• Task item:
Every entry must be copied word for word.

[Start of Attachment]
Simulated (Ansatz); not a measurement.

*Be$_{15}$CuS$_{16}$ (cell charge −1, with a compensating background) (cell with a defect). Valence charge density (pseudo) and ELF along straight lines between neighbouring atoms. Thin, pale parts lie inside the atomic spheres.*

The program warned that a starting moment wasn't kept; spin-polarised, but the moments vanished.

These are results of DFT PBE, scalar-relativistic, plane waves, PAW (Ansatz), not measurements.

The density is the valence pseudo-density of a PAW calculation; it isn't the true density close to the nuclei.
[End of Attachment]

• Response:
Simulated (Ansatz); not a measurement.

*Be$_{15}$CuS$_{16}$ (cell charge −1, with a compensating background) (cell with a defect). Valence charge density (pseudo) and ELF along straight lines between neighbouring atoms. Thin, pale parts lie inside the atomic spheres.*

The program warned that a starting moment wasn't kept; spin-polarised, but the moments vanished.

These are results of DFT PBE, scalar-relativistic, plane waves, PAW (Ansatz), not measurements.

The density is the valence pseudo-density of a PAW calculation; it isn't the true density close to the nuclei.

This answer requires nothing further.